Raw data:
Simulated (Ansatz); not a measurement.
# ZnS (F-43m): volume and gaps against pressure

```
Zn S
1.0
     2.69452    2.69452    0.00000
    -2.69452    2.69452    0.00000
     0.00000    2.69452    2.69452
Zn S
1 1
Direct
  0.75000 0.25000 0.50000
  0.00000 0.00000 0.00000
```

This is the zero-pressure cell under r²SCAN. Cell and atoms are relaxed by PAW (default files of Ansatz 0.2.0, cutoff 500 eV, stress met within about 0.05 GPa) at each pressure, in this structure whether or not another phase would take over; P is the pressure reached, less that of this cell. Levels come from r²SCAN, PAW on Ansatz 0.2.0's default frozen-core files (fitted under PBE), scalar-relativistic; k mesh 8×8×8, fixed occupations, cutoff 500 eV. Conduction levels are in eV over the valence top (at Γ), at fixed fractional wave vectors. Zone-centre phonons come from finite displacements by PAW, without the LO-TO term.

Work request: Make a faithful copy of every record above.

Task solution:
Simulated (Ansatz); not a measurement.
# ZnS (F-43m): volume and gaps against pressure

```
Zn S
1.0
     2.69452    2.69452    0.00000
    -2.69452    2.69452    0.00000
     0.00000    2.69452    2.69452
Zn S
1 1
Direct
  0.75000 0.25000 0.50000
  0.00000 0.00000 0.00000
```

This is the zero-pressure cell under r²SCAN. Cell and atoms are relaxed by PAW (default files of Ansatz 0.2.0, cutoff 500 eV, stress met within about 0.05 GPa) at each pressure, in this structure whether or not another phase would take over; P is the pressure reached, less that of this cell. Levels come from r²SCAN, PAW on Ansatz 0.2.0's default frozen-core files (fitted under PBE), scalar-relativistic; k mesh 8×8×8, fixed occupations, cutoff 500 eV. Conduction levels are in eV over the valence top (at Γ), at fixed fractional wave vectors. Zone-centre phonons come from finite displacements by PAW, without the LO-TO term.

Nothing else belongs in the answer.